> **Entries shown**:
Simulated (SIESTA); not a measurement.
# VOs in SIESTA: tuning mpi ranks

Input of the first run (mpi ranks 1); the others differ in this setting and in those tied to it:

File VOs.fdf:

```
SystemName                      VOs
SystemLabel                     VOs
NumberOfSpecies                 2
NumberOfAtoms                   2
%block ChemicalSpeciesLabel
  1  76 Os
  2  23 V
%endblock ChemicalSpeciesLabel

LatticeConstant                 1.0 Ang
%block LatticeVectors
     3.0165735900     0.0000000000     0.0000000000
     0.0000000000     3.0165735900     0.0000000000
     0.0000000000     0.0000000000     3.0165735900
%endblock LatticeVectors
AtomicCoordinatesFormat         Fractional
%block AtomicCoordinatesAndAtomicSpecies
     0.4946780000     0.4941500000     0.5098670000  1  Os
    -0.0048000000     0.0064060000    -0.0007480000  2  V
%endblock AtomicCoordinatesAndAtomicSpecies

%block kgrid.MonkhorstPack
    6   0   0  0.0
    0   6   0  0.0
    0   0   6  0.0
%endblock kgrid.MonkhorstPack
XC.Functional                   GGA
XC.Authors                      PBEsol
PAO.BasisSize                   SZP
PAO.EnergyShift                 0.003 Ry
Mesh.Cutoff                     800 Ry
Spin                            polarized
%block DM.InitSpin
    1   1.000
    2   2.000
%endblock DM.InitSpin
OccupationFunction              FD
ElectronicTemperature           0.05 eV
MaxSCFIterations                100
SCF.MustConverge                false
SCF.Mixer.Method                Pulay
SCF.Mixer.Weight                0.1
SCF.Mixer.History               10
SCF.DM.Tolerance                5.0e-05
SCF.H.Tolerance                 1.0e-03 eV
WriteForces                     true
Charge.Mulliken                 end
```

> **Exercise**: All entries are to be returned word for word.

> **Response area**:
Simulated (SIESTA); not a measurement.
# VOs in SIESTA: tuning mpi ranks

Input of the first run (mpi ranks 1); the others differ in this setting and in those tied to it:

File VOs.fdf:

```
SystemName                      VOs
SystemLabel                     VOs
NumberOfSpecies                 2
NumberOfAtoms                   2
%block ChemicalSpeciesLabel
  1  76 Os
  2  23 V
%endblock ChemicalSpeciesLabel

LatticeConstant                 1.0 Ang
%block LatticeVectors
     3.0165735900     0.0000000000     0.0000000000
     0.0000000000     3.0165735900     0.0000000000
     0.0000000000     0.0000000000     3.0165735900
%endblock LatticeVectors
AtomicCoordinatesFormat         Fractional
%block AtomicCoordinatesAndAtomicSpecies
     0.4946780000     0.4941500000     0.5098670000  1  Os
    -0.0048000000     0.0064060000    -0.0007480000  2  V
%endblock AtomicCoordinatesAndAtomicSpecies

%block kgrid.MonkhorstPack
    6   0   0  0.0
    0   6   0  0.0
    0   0   6  0.0
%endblock kgrid.MonkhorstPack
XC.Functional                   GGA
XC.Authors                      PBEsol
PAO.BasisSize                   SZP
PAO.EnergyShift                 0.003 Ry
Mesh.Cutoff                     800 Ry
Spin                            polarized
%block DM.InitSpin
    1   1.000
    2   2.000
%endblock DM.InitSpin
OccupationFunction              FD
ElectronicTemperature           0.05 eV
MaxSCFIterations                100
SCF.MustConverge                false
SCF.Mixer.Method                Pulay
SCF.Mixer.Weight                0.1
SCF.Mixer.History               10
SCF.DM.Tolerance                5.0e-05
SCF.H.Tolerance                 1.0e-03 eV
WriteForces                     true
Charge.Mulliken                 end
```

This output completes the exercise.